» **WORK REQUEST**
Please copy out the records that follow, word for word.

» **INFORMATION SHOWN**
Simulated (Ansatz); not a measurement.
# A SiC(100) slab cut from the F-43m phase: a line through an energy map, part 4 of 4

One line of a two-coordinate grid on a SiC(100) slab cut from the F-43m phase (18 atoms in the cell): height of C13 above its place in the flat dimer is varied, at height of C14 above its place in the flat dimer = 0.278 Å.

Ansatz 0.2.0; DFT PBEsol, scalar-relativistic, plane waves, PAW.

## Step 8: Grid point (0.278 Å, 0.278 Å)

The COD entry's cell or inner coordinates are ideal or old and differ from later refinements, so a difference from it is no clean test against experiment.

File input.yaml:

» **TASK RESULT**
Simulated (Ansatz); not a measurement.
# A SiC(100) slab cut from the F-43m phase: a line through an energy map, part 4 of 4

One line of a two-coordinate grid on a SiC(100) slab cut from the F-43m phase (18 atoms in the cell): height of C13 above its place in the flat dimer is varied, at height of C14 above its place in the flat dimer = 0.278 Å.

Ansatz 0.2.0; DFT PBEsol, scalar-relativistic, plane waves, PAW.

## Step 8: Grid point (0.278 Å, 0.278 Å)

The COD entry's cell or inner coordinates are ideal or old and differ from later refinements, so a difference from it is no clean test against experiment.

File input.yaml:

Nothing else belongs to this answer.